**WORK ITEM**
Write out the whole listing below so that every line matches exactly.

**STORED DATA**
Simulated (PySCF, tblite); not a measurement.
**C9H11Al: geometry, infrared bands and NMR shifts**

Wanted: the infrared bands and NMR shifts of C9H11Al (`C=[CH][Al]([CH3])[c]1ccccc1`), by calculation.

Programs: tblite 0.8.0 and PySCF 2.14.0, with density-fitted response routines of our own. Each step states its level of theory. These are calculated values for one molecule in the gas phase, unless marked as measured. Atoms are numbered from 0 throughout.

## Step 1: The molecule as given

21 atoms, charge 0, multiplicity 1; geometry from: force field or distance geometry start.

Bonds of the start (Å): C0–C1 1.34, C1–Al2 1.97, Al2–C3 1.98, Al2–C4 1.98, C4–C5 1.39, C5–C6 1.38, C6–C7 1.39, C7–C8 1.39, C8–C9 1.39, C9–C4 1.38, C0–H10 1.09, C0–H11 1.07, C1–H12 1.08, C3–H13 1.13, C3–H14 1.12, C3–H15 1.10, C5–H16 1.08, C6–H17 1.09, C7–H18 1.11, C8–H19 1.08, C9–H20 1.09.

**ANSWER AREA**
Simulated (PySCF, tblite); not a measurement.
**C9H11Al: geometry, infrared bands and NMR shifts**

Wanted: the infrared bands and NMR shifts of C9H11Al (`C=[CH][Al]([CH3])[c]1ccccc1`), by calculation.

Programs: tblite 0.8.0 and PySCF 2.14.0, with density-fitted response routines of our own. Each step states its level of theory. These are calculated values for one molecule in the gas phase, unless marked as measured. Atoms are numbered from 0 throughout.

## Step 1: The molecule as given

21 atoms, charge 0, multiplicity 1; geometry from: force field or distance geometry start.

Bonds of the start (Å): C0–C1 1.34, C1–Al2 1.97, Al2–C3 1.98, Al2–C4 1.98, C4–C5 1.39, C5–C6 1.38, C6–C7 1.39, C7–C8 1.39, C8–C9 1.39, C9–C4 1.38, C0–H10 1.09, C0–H11 1.07, C1–H12 1.08, C3–H13 1.13, C3–H14 1.12, C3–H15 1.10, C5–H16 1.08, C6–H17 1.09, C7–H18 1.11, C8–H19 1.08, C9–H20 1.09.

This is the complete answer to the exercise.